GIVEN INFORMATION:
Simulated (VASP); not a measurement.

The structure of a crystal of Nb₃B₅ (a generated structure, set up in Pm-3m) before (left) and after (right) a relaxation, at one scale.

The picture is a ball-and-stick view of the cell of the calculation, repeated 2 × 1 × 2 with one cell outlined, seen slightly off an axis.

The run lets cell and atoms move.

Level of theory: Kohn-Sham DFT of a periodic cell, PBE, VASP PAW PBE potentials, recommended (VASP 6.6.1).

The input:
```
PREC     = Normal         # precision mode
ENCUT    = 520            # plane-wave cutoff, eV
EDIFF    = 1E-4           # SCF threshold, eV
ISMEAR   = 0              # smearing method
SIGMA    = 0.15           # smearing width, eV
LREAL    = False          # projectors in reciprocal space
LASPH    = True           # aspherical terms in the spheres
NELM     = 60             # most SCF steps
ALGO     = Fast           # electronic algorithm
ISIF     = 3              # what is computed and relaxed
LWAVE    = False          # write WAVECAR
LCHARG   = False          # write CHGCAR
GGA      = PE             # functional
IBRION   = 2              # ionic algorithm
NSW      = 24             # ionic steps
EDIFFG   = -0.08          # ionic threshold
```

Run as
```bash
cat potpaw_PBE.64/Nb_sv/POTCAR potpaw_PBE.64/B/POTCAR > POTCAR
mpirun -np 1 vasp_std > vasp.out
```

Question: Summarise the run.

REQUIRED ACTION: Please, from the entries above, set down exactly the lines from the one containing "The structure of" through the one containing "The run lets cell and atoms move.", and only those.

PROBLEM SOLUTION:
The structure of a crystal of Nb₃B₅ (a generated structure, set up in Pm-3m) before (left) and after (right) a relaxation, at one scale.

The picture is a ball-and-stick view of the cell of the calculation, repeated 2 × 1 × 2 with one cell outlined, seen slightly off an axis.

The run lets cell and atoms move.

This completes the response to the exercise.